**Task item:** Give the data again in full, with every character unchanged.

**Data listing:**
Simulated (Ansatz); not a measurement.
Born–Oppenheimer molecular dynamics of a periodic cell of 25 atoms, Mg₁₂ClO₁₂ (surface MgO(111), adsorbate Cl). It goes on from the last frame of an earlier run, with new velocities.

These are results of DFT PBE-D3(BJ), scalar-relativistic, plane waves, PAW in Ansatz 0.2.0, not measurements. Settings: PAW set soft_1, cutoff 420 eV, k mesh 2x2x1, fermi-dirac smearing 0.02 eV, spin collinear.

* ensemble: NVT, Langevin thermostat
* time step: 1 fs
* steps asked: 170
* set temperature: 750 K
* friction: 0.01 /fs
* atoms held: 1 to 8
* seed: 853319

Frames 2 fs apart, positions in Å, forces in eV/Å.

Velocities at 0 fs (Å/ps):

**Your solution:**
Simulated (Ansatz); not a measurement.
Born–Oppenheimer molecular dynamics of a periodic cell of 25 atoms, Mg₁₂ClO₁₂ (surface MgO(111), adsorbate Cl). It goes on from the last frame of an earlier run, with new velocities.

These are results of DFT PBE-D3(BJ), scalar-relativistic, plane waves, PAW in Ansatz 0.2.0, not measurements. Settings: PAW set soft_1, cutoff 420 eV, k mesh 2x2x1, fermi-dirac smearing 0.02 eV, spin collinear.

* ensemble: NVT, Langevin thermostat
* time step: 1 fs
* steps asked: 170
* set temperature: 750 K
* friction: 0.01 /fs
* atoms held: 1 to 8
* seed: 853319

Frames 2 fs apart, positions in Å, forces in eV/Å.

Velocities at 0 fs (Å/ps):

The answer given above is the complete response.